**Work order**. Starting at the line that contains "Computed with tblite" and ending at the line that contains "## (2) Relaxing the molecule with GFN2-xTB", the lines below are to be given again exactly, with nothing added.

**Listed records**.
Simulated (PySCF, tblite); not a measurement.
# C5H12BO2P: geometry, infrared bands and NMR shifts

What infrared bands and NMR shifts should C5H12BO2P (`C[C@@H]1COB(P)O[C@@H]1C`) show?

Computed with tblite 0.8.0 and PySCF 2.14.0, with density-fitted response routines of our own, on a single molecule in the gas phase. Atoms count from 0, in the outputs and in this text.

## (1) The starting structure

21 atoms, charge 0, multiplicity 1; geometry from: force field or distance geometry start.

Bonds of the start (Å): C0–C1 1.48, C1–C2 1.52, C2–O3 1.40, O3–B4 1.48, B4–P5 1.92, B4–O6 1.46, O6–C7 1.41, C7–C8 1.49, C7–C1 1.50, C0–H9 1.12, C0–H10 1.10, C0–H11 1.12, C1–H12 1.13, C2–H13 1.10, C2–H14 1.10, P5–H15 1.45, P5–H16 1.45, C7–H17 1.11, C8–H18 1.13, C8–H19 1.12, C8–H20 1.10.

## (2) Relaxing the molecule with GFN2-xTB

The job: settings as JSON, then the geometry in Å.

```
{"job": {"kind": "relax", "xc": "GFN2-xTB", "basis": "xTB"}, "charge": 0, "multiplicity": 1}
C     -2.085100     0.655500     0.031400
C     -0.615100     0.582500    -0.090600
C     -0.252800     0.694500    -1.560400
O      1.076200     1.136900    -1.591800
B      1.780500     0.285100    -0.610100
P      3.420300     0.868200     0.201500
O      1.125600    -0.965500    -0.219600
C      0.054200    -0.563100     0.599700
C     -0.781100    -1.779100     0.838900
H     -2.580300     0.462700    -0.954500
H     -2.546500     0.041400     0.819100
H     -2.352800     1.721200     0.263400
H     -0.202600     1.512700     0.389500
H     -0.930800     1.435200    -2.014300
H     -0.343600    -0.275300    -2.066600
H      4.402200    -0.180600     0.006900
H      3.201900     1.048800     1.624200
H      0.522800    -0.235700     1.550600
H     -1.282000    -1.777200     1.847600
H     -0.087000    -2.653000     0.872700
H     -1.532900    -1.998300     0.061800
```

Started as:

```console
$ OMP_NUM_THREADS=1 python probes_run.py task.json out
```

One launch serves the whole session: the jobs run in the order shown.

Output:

**Task answer**.
Computed with tblite 0.8.0 and PySCF 2.14.0, with density-fitted response routines of our own, on a single molecule in the gas phase. Atoms count from 0, in the outputs and in this text.

## (1) The starting structure

21 atoms, charge 0, multiplicity 1; geometry from: force field or distance geometry start.

Bonds of the start (Å): C0–C1 1.48, C1–C2 1.52, C2–O3 1.40, O3–B4 1.48, B4–P5 1.92, B4–O6 1.46, O6–C7 1.41, C7–C8 1.49, C7–C1 1.50, C0–H9 1.12, C0–H10 1.10, C0–H11 1.12, C1–H12 1.13, C2–H13 1.10, C2–H14 1.10, P5–H15 1.45, P5–H16 1.45, C7–H17 1.11, C8–H18 1.13, C8–H19 1.12, C8–H20 1.10.

## (2) Relaxing the molecule with GFN2-xTB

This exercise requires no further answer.